★ ★ ★ ★ ★

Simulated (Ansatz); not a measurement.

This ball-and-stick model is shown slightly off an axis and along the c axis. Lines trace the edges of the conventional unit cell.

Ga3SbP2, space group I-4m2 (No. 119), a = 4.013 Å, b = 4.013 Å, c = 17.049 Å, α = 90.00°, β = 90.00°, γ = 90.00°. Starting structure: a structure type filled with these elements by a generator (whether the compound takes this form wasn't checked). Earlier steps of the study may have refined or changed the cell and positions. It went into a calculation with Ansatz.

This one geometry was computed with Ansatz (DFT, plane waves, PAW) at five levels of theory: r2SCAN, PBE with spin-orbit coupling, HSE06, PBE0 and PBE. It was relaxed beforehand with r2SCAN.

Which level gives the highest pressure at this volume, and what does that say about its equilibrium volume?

★ ★ ★ ★ ★

WORK TASK
Could you copy exactly the lines from the first line of the records above through the line containing "This one geometry", both included, and nothing else?

REPLY
Simulated (Ansatz); not a measurement.

This ball-and-stick model is shown slightly off an axis and along the c axis. Lines trace the edges of the conventional unit cell.

Ga3SbP2, space group I-4m2 (No. 119), a = 4.013 Å, b = 4.013 Å, c = 17.049 Å, α = 90.00°, β = 90.00°, γ = 90.00°. Starting structure: a structure type filled with these elements by a generator (whether the compound takes this form wasn't checked). Earlier steps of the study may have refined or changed the cell and positions. It went into a calculation with Ansatz.

This one geometry was computed with Ansatz (DFT, plane waves, PAW) at five levels of theory: r2SCAN, PBE with spin-orbit coupling, HSE06, PBE0 and PBE. It was relaxed beforehand with r2SCAN.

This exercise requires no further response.